Work order:
Quote only the lines from the top of the listing below down to and including the line with "So far. Step".

Supplied records:
◆ ◆ ◆ ◆ ◆

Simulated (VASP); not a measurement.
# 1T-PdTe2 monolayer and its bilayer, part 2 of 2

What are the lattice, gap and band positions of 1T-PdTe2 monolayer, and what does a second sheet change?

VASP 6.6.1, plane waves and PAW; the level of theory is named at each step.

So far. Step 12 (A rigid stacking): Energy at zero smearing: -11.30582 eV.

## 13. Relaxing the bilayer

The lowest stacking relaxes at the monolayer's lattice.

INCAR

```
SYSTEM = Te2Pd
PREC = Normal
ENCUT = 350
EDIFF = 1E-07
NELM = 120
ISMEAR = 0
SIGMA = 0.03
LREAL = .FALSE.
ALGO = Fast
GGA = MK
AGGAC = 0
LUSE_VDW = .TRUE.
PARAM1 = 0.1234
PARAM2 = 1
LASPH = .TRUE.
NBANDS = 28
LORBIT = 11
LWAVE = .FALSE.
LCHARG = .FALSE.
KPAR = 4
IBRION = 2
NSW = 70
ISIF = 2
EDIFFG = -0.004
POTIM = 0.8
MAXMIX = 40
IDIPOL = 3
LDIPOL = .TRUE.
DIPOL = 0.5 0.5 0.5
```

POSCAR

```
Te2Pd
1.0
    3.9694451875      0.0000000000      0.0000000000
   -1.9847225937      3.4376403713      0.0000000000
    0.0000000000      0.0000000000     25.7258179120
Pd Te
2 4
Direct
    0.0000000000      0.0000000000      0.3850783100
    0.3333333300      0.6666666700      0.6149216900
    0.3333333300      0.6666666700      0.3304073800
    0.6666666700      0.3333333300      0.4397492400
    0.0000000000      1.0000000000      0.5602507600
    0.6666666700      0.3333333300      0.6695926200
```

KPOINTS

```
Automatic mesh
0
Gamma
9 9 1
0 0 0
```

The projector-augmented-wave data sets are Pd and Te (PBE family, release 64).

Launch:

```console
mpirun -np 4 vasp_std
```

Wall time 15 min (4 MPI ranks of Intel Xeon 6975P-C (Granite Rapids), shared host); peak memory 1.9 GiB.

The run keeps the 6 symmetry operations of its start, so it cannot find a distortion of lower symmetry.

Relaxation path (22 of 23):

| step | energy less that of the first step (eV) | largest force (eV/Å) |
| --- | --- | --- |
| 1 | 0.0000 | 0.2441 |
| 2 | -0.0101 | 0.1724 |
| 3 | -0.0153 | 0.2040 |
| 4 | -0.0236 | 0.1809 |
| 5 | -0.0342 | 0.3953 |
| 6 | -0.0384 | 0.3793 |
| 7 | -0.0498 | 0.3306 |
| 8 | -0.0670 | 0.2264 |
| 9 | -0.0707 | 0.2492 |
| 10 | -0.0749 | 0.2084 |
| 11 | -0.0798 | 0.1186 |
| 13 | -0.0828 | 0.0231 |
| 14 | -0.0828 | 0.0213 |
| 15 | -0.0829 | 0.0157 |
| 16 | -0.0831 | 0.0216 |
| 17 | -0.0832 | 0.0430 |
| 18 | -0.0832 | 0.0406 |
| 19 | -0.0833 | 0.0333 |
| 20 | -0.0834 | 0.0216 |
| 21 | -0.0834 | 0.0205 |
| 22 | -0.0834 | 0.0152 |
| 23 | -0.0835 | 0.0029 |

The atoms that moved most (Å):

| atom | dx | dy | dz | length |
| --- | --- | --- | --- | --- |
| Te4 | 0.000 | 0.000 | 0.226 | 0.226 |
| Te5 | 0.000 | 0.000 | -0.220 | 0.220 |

◆ ◆ ◆ ◆ ◆

Task result:
Simulated (VASP); not a measurement.
# 1T-PdTe2 monolayer and its bilayer, part 2 of 2

What are the lattice, gap and band positions of 1T-PdTe2 monolayer, and what does a second sheet change?

VASP 6.6.1, plane waves and PAW; the level of theory is named at each step.

So far. Step 12 (A rigid stacking): Energy at zero smearing: -11.30582 eV.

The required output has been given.